--- Assigned task ---
Repeat exactly the lines from the start of the entries below through the line containing "Level of theory: PBE, PSlibrary". Omit the rest.

--- Data for review ---
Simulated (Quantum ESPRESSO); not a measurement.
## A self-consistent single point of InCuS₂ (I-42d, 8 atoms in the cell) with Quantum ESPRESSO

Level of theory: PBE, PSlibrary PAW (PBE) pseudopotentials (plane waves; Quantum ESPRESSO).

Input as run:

--- Task result ---
Simulated (Quantum ESPRESSO); not a measurement.
## A self-consistent single point of InCuS₂ (I-42d, 8 atoms in the cell) with Quantum ESPRESSO

Level of theory: PBE, PSlibrary PAW (PBE) pseudopotentials (plane waves; Quantum ESPRESSO).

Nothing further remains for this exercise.